☆ ☆ ☆

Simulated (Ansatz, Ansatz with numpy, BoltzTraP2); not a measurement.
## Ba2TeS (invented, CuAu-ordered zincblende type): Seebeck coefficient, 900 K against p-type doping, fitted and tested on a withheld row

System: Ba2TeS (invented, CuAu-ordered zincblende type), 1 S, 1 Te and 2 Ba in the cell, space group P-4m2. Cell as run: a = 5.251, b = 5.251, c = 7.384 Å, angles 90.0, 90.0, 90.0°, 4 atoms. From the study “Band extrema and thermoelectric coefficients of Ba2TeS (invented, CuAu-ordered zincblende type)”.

☆ ☆ ☆

Could you give the records above again, exactly and in full?

= Expected answer =
Simulated (Ansatz, Ansatz with numpy, BoltzTraP2); not a measurement.
## Ba2TeS (invented, CuAu-ordered zincblende type): Seebeck coefficient, 900 K against p-type doping, fitted and tested on a withheld row

System: Ba2TeS (invented, CuAu-ordered zincblende type), 1 S, 1 Te and 2 Ba in the cell, space group P-4m2. Cell as run: a = 5.251, b = 5.251, c = 7.384 Å, angles 90.0, 90.0, 90.0°, 4 atoms. From the study “Band extrema and thermoelectric coefficients of Ba2TeS (invented, CuAu-ordered zincblende type)”.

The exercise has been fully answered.